Work item – The full listing below should be copied verbatim.

Dataset entries –
====

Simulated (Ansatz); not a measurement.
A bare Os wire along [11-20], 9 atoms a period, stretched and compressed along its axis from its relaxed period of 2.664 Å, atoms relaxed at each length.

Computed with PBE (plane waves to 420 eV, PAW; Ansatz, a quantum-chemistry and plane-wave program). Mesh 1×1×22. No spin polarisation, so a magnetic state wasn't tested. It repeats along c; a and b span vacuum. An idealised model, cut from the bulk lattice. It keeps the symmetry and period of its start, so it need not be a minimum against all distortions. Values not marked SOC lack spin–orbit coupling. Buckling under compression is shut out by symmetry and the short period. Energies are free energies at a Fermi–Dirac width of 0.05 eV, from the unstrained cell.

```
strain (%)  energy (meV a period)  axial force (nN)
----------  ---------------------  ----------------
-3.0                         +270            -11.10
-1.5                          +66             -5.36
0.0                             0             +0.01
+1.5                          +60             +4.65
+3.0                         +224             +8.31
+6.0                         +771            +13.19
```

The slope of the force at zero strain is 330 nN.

====

Task solution –
Simulated (Ansatz); not a measurement.
A bare Os wire along [11-20], 9 atoms a period, stretched and compressed along its axis from its relaxed period of 2.664 Å, atoms relaxed at each length.

Computed with PBE (plane waves to 420 eV, PAW; Ansatz, a quantum-chemistry and plane-wave program). Mesh 1×1×22. No spin polarisation, so a magnetic state wasn't tested. It repeats along c; a and b span vacuum. An idealised model, cut from the bulk lattice. It keeps the symmetry and period of its start, so it need not be a minimum against all distortions. Values not marked SOC lack spin–orbit coupling. Buckling under compression is shut out by symmetry and the short period. Energies are free energies at a Fermi–Dirac width of 0.05 eV, from the unstrained cell.

```
strain (%)  energy (meV a period)  axial force (nN)
----------  ---------------------  ----------------
-3.0                         +270            -11.10
-1.5                          +66             -5.36
0.0                             0             +0.01
+1.5                          +60             +4.65
+3.0                         +224             +8.31
+6.0                         +771            +13.19
```

The slope of the force at zero strain is 330 nN.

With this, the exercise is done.